= Beginning of Section =

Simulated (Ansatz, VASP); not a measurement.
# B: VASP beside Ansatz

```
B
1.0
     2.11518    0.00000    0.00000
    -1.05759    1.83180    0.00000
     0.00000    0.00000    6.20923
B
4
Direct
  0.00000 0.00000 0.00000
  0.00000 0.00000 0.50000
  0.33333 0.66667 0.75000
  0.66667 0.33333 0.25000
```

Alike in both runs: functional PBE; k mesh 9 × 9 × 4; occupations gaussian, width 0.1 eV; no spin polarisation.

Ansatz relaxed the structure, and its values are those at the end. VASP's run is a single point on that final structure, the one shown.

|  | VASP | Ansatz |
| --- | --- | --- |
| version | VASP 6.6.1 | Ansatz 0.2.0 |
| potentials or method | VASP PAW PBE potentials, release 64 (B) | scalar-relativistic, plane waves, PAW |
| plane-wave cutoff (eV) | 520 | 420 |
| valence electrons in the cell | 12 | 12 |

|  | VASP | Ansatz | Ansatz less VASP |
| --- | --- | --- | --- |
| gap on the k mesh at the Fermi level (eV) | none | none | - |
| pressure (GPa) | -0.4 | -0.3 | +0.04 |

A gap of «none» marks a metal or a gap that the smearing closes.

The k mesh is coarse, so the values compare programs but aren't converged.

= End of Section =

Required action
Retype exactly the lines above, from the one with "# B: VASP beside Ansatz" through the one with "the smearing closes.", inclusive.

Response
# B: VASP beside Ansatz

```
B
1.0
     2.11518    0.00000    0.00000
    -1.05759    1.83180    0.00000
     0.00000    0.00000    6.20923
B
4
Direct
  0.00000 0.00000 0.00000
  0.00000 0.00000 0.50000
  0.33333 0.66667 0.75000
  0.66667 0.33333 0.25000
```

Alike in both runs: functional PBE; k mesh 9 × 9 × 4; occupations gaussian, width 0.1 eV; no spin polarisation.

Ansatz relaxed the structure, and its values are those at the end. VASP's run is a single point on that final structure, the one shown.

|  | VASP | Ansatz |
| --- | --- | --- |
| version | VASP 6.6.1 | Ansatz 0.2.0 |
| potentials or method | VASP PAW PBE potentials, release 64 (B) | scalar-relativistic, plane waves, PAW |
| plane-wave cutoff (eV) | 520 | 420 |
| valence electrons in the cell | 12 | 12 |

|  | VASP | Ansatz | Ansatz less VASP |
| --- | --- | --- | --- |
| gap on the k mesh at the Fermi level (eV) | none | none | - |
| pressure (GPa) | -0.4 | -0.3 | +0.04 |

A gap of «none» marks a metal or a gap that the smearing closes.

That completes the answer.